_Work request_: Write out the data below exactly, from its first line to the line containing "Troubleshooting Ansatz (a", that line included.

BEGIN Listed records
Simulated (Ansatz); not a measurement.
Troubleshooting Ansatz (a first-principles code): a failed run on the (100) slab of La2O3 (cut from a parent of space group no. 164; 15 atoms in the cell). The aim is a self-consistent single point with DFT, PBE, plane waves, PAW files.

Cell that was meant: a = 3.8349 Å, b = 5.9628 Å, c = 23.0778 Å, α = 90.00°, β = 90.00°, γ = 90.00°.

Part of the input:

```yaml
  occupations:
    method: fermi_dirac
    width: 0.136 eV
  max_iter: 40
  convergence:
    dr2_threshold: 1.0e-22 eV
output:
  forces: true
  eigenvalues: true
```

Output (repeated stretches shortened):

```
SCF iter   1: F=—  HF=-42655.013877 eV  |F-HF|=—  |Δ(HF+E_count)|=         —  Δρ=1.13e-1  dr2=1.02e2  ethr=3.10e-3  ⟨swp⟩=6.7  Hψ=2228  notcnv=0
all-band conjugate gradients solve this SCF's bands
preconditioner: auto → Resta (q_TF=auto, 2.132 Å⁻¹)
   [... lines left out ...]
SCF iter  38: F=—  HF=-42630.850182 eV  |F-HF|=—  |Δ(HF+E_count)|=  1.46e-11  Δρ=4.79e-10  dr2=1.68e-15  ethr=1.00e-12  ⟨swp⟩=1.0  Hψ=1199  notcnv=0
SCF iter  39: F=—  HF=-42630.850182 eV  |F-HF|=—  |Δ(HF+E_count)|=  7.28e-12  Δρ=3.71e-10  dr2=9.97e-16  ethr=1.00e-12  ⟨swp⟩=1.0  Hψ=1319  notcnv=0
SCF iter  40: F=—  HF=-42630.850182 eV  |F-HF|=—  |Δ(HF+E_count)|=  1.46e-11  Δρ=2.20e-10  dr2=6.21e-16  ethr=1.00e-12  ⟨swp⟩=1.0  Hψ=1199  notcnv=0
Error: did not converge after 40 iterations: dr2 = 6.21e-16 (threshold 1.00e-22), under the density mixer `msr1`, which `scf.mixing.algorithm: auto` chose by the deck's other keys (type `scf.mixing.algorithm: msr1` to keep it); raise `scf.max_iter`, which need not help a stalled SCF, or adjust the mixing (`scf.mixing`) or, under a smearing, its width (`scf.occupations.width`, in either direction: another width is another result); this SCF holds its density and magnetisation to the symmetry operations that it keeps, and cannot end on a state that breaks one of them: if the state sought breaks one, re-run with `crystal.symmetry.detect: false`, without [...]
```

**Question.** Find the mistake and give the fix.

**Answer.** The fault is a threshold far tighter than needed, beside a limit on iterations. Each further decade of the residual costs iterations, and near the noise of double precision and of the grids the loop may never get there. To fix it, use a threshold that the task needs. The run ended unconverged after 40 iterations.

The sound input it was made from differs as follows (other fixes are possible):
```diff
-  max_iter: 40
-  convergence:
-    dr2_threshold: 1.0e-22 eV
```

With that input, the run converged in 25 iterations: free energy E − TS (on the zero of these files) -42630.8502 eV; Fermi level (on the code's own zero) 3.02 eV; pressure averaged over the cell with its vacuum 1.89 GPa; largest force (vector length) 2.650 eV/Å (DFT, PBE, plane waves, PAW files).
END Listed records

_Response box_:
Simulated (Ansatz); not a measurement.
Troubleshooting Ansatz (a first-principles code): a failed run on the (100) slab of La2O3 (cut from a parent of space group no. 164; 15 atoms in the cell). The aim is a self-consistent single point with DFT, PBE, plane waves, PAW files.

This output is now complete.